Return the records verbatim.

···

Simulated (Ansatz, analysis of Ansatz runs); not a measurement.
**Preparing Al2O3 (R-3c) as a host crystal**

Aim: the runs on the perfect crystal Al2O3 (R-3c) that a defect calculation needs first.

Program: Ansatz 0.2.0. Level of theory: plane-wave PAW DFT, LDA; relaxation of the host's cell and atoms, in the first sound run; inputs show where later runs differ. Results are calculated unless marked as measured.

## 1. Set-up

···

## [ANSWER SPACE]
Simulated (Ansatz, analysis of Ansatz runs); not a measurement.
**Preparing Al2O3 (R-3c) as a host crystal**

Aim: the runs on the perfect crystal Al2O3 (R-3c) that a defect calculation needs first.

Program: Ansatz 0.2.0. Level of theory: plane-wave PAW DFT, LDA; relaxation of the host's cell and atoms, in the first sound run; inputs show where later runs differ. Results are calculated unless marked as measured.

## 1. Set-up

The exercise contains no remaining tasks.